**GIVEN RECORDS**
------------------------------------
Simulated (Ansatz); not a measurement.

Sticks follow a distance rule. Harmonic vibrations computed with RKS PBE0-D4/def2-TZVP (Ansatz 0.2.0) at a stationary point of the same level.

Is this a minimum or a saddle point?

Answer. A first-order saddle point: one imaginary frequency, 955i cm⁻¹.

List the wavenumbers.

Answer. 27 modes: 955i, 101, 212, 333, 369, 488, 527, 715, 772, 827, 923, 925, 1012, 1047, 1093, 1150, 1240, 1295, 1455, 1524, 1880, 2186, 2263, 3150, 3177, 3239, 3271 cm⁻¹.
------------------------------------

**WORK REQUEST**
Take the first line of the material above as the start and the line that contains "Answer. A first-order" as the end. Output only that span, every line exactly as it stands.

**TASK RESULT**
Simulated (Ansatz); not a measurement.

Sticks follow a distance rule. Harmonic vibrations computed with RKS PBE0-D4/def2-TZVP (Ansatz 0.2.0) at a stationary point of the same level.

Is this a minimum or a saddle point?

Answer. A first-order saddle point: one imaginary frequency, 955i cm⁻¹.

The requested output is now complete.